---+---
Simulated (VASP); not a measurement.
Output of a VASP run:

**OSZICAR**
---+---

Requirement: Reproduce the entire listing word for word.

Reply:
Simulated (VASP); not a measurement.
Output of a VASP run:

**OSZICAR**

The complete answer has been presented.